→ ASSIGNMENT:
In the material below, the lines from the one containing "Method: PBE (plane" through the one containing "Set-up: 52 atoms, Al39Ti13, 10.3" are to be given again exactly, ends included, and no others.

→ DATASET:
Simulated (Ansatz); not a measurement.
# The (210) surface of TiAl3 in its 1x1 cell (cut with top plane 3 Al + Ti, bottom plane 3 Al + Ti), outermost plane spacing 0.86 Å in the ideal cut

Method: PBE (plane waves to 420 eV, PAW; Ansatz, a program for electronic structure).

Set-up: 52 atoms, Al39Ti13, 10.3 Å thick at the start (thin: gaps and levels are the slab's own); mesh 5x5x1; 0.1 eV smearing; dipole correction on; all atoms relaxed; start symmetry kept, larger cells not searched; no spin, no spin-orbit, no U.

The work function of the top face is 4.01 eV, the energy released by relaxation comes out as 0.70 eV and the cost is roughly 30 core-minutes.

→ TASK RESPONSE:
Method: PBE (plane waves to 420 eV, PAW; Ansatz, a program for electronic structure).

Set-up: 52 atoms, Al39Ti13, 10.3 Å thick at the start (thin: gaps and levels are the slab's own); mesh 5x5x1; 0.1 eV smearing; dipole correction on; all atoms relaxed; start symmetry kept, larger cells not searched; no spin, no spin-orbit, no U.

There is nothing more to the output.